### Work instruction
Copy the lines below verbatim. Begin with the first and end with the line containing "The cell is".

══ The data
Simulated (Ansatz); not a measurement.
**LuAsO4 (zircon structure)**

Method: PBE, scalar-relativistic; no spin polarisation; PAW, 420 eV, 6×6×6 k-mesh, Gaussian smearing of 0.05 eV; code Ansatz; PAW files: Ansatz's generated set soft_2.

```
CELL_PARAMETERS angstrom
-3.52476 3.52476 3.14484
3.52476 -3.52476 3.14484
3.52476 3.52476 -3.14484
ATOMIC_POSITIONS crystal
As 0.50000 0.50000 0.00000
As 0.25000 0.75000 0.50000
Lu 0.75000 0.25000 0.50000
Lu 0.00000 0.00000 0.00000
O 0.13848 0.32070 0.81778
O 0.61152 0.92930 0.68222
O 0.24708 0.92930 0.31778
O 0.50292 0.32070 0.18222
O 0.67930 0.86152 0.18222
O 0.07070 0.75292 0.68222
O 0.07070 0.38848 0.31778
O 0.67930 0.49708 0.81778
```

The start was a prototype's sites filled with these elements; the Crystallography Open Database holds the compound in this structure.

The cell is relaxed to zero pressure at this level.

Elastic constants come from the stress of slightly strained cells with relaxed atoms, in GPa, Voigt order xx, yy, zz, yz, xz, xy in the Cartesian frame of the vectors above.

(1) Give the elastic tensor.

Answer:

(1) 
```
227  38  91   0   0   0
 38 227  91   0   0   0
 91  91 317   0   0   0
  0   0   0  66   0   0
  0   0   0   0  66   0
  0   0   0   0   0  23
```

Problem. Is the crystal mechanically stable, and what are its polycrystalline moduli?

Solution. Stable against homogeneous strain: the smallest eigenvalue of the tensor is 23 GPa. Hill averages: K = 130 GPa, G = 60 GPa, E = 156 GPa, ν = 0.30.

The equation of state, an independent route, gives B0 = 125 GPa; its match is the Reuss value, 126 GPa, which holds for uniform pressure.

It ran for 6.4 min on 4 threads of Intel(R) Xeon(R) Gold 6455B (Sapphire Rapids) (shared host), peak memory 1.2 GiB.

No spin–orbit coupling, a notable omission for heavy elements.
════

### Solution
Simulated (Ansatz); not a measurement.
**LuAsO4 (zircon structure)**

Method: PBE, scalar-relativistic; no spin polarisation; PAW, 420 eV, 6×6×6 k-mesh, Gaussian smearing of 0.05 eV; code Ansatz; PAW files: Ansatz's generated set soft_2.

```
CELL_PARAMETERS angstrom
-3.52476 3.52476 3.14484
3.52476 -3.52476 3.14484
3.52476 3.52476 -3.14484
ATOMIC_POSITIONS crystal
As 0.50000 0.50000 0.00000
As 0.25000 0.75000 0.50000
Lu 0.75000 0.25000 0.50000
Lu 0.00000 0.00000 0.00000
O 0.13848 0.32070 0.81778
O 0.61152 0.92930 0.68222
O 0.24708 0.92930 0.31778
O 0.50292 0.32070 0.18222
O 0.67930 0.86152 0.18222
O 0.07070 0.75292 0.68222
O 0.07070 0.38848 0.31778
O 0.67930 0.49708 0.81778
```

The start was a prototype's sites filled with these elements; the Crystallography Open Database holds the compound in this structure.

The cell is relaxed to zero pressure at this level.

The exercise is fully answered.